**Brief**.
Your task is to repeat exactly the lines below between the line holding "# AlGaN2 (P-4m2): phonon inputs changed" and the line holding "This is a report", inclusive, and only those.

= = =

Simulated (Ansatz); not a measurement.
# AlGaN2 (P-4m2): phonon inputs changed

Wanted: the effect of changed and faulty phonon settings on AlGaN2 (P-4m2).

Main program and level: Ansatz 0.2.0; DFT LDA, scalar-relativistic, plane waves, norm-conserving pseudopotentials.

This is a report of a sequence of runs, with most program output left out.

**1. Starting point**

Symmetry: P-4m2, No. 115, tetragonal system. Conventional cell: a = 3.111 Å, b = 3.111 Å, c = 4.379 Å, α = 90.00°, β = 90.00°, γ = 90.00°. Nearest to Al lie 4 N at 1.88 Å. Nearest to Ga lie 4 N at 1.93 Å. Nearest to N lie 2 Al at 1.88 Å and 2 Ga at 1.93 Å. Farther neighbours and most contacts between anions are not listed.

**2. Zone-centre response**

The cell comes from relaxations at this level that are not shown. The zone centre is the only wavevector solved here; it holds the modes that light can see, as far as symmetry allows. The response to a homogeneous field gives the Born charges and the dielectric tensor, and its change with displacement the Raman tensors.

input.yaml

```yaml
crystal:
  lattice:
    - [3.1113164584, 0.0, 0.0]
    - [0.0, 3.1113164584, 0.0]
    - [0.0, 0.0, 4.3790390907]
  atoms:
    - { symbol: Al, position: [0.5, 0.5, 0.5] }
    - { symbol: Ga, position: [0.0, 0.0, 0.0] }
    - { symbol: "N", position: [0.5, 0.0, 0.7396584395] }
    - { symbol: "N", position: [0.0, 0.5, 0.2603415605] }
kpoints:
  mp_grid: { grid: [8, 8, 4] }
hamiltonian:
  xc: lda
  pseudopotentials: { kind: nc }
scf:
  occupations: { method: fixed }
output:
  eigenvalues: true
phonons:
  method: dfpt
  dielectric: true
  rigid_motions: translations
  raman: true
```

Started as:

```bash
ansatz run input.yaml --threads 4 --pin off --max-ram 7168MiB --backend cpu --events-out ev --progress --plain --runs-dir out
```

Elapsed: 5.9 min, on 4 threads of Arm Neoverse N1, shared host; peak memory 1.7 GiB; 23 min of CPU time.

= = =

**Task output**.
# AlGaN2 (P-4m2): phonon inputs changed

Wanted: the effect of changed and faulty phonon settings on AlGaN2 (P-4m2).

Main program and level: Ansatz 0.2.0; DFT LDA, scalar-relativistic, plane waves, norm-conserving pseudopotentials.

This is a report of a sequence of runs, with most program output left out.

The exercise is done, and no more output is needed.